__Extracted entries__
[Start of section]
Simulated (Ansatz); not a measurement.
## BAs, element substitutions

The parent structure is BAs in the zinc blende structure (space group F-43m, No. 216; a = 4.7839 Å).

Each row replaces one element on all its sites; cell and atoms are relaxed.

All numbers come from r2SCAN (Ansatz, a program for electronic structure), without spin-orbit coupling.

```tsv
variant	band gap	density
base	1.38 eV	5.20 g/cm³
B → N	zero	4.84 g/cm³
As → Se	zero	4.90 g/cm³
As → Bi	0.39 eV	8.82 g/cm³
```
[End of section]

__Assignment__
Write the records out again, character for character.

__Answer space__
Simulated (Ansatz); not a measurement.
## BAs, element substitutions

The parent structure is BAs in the zinc blende structure (space group F-43m, No. 216; a = 4.7839 Å).

Each row replaces one element on all its sites; cell and atoms are relaxed.

All numbers come from r2SCAN (Ansatz, a program for electronic structure), without spin-orbit coupling.

```tsv
variant	band gap	density
base	1.38 eV	5.20 g/cm³
B → N	zero	4.84 g/cm³
As → Se	zero	4.90 g/cm³
As → Bi	0.39 eV	8.82 g/cm³
```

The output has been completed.